**WORK ITEM:** Look at the entries below and restate word for word the lines from the first through the one that has "## 1. Starting point".

————

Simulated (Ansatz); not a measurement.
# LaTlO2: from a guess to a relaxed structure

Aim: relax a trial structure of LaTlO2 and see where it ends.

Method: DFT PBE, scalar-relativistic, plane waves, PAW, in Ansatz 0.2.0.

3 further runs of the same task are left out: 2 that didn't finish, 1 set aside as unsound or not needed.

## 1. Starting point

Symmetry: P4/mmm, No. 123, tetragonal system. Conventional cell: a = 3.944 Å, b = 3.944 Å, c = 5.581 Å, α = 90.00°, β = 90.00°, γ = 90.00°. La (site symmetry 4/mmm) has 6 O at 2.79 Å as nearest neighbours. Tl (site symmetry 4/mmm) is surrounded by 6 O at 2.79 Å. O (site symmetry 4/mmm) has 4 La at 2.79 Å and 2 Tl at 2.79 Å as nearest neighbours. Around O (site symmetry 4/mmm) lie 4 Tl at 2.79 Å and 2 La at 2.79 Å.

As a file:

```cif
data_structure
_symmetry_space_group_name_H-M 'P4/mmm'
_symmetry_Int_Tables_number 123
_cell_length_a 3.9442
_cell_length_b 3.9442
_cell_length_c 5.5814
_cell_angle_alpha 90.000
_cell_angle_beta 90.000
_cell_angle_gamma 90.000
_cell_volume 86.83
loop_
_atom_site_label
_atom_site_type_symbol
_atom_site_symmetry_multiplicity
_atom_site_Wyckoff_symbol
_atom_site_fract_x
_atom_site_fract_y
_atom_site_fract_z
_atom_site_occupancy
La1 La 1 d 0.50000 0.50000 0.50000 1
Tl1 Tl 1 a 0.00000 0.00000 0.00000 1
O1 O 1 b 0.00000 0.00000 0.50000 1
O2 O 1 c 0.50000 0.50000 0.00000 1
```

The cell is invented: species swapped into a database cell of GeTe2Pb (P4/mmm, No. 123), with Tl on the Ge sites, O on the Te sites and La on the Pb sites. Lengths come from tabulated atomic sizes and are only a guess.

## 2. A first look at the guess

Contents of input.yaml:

————

**SOLUTION:**
Simulated (Ansatz); not a measurement.
# LaTlO2: from a guess to a relaxed structure

Aim: relax a trial structure of LaTlO2 and see where it ends.

Method: DFT PBE, scalar-relativistic, plane waves, PAW, in Ansatz 0.2.0.

3 further runs of the same task are left out: 2 that didn't finish, 1 set aside as unsound or not needed.

## 1. Starting point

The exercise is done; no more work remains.